Assignment = Give back exactly the stretch of data below from the line holding "(2) 2.762 eV/Å." through the line holding "(3) none (metal or under the smearing width).", both ends included, and leave the remaining lines out.

#####
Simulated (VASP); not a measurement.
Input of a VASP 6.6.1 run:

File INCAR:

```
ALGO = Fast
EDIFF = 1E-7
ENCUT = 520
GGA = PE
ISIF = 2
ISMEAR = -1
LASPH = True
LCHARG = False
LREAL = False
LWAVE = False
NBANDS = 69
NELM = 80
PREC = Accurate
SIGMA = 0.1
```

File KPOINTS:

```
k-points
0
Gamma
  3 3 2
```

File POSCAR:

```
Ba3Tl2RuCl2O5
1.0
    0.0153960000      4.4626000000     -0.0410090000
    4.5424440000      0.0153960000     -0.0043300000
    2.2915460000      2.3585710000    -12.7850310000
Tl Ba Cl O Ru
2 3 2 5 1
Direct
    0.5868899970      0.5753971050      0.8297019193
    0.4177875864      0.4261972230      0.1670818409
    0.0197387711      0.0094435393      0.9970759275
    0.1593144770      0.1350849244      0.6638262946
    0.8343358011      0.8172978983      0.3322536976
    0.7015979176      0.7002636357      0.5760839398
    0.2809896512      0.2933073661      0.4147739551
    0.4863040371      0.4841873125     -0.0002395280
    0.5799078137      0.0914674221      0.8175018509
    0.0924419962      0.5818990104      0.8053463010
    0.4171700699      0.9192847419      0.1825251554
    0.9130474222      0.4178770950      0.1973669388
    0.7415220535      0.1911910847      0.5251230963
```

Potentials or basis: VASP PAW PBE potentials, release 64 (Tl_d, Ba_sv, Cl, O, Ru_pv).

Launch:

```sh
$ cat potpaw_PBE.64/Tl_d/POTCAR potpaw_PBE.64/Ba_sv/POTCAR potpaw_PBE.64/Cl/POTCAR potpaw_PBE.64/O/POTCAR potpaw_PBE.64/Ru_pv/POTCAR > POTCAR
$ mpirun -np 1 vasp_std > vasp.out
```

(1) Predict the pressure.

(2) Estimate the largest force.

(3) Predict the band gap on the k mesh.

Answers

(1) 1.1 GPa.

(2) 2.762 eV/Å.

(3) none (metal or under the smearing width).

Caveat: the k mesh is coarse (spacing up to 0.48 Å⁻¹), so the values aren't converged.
#####

Response box =
(2) 2.762 eV/Å.

(3) none (metal or under the smearing width).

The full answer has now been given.